#### ACTIVITY
Set down, please, exactly the lines below that run from the line with "Level of theory: Ansatz" to the line with "The out-of-plane strain is +0.27 %.", both lines included.

#### MATERIAL SHOWN
_ _ _ _ _ _ _
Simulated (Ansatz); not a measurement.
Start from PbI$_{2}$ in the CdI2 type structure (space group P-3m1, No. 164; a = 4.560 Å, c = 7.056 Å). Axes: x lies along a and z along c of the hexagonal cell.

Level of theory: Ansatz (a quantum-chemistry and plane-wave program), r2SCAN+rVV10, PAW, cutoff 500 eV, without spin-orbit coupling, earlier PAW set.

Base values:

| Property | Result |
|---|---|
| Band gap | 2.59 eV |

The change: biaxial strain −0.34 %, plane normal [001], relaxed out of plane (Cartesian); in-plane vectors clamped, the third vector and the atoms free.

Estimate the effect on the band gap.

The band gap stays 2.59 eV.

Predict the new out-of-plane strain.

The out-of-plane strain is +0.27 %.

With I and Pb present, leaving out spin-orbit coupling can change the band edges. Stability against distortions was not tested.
_ _ _ _ _ _ _

#### TASK SOLUTION
Level of theory: Ansatz (a quantum-chemistry and plane-wave program), r2SCAN+rVV10, PAW, cutoff 500 eV, without spin-orbit coupling, earlier PAW set.

Base values:

| Property | Result |
|---|---|
| Band gap | 2.59 eV |

The change: biaxial strain −0.34 %, plane normal [001], relaxed out of plane (Cartesian); in-plane vectors clamped, the third vector and the atoms free.

Estimate the effect on the band gap.

The band gap stays 2.59 eV.

Predict the new out-of-plane strain.

The out-of-plane strain is +0.27 %.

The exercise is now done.